REQUIRED ACTION:
Repeat the whole listing exactly as written.

MATERIAL PROVIDED:
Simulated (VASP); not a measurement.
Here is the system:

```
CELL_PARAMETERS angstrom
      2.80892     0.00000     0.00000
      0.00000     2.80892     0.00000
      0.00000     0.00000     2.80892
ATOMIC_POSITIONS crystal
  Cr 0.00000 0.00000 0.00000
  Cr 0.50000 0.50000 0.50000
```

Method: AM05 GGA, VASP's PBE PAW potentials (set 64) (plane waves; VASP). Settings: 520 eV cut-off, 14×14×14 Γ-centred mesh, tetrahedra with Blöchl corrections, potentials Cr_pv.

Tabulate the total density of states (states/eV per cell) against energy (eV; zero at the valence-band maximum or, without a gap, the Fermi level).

ANSWER SECTION:
Simulated (VASP); not a measurement.
Here is the system:

```
CELL_PARAMETERS angstrom
      2.80892     0.00000     0.00000
      0.00000     2.80892     0.00000
      0.00000     0.00000     2.80892
ATOMIC_POSITIONS crystal
  Cr 0.00000 0.00000 0.00000
  Cr 0.50000 0.50000 0.50000
```

Method: AM05 GGA, VASP's PBE PAW potentials (set 64) (plane waves; VASP). Settings: 520 eV cut-off, 14×14×14 Γ-centred mesh, tetrahedra with Blöchl corrections, potentials Cr_pv.

Tabulate the total density of states (states/eV per cell) against energy (eV; zero at the valence-band maximum or, without a gap, the Fermi level).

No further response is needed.